▸ Entries provided:
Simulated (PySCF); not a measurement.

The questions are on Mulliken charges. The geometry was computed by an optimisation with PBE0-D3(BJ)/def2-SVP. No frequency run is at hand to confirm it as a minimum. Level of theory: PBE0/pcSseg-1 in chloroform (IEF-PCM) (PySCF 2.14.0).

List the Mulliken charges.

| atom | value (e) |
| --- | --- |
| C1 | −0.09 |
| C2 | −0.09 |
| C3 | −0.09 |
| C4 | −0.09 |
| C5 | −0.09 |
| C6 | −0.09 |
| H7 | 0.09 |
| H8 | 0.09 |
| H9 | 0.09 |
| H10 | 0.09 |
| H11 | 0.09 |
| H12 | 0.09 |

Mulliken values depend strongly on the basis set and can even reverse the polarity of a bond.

▸ Work request: Every entry must appear in the answer exactly as written.

▸ Task output:
Simulated (PySCF); not a measurement.

The questions are on Mulliken charges. The geometry was computed by an optimisation with PBE0-D3(BJ)/def2-SVP. No frequency run is at hand to confirm it as a minimum. Level of theory: PBE0/pcSseg-1 in chloroform (IEF-PCM) (PySCF 2.14.0).

List the Mulliken charges.

| atom | value (e) |
| --- | --- |
| C1 | −0.09 |
| C2 | −0.09 |
| C3 | −0.09 |
| C4 | −0.09 |
| C5 | −0.09 |
| C6 | −0.09 |
| H7 | 0.09 |
| H8 | 0.09 |
| H9 | 0.09 |
| H10 | 0.09 |
| H11 | 0.09 |
| H12 | 0.09 |

Mulliken values depend strongly on the basis set and can even reverse the polarity of a bond.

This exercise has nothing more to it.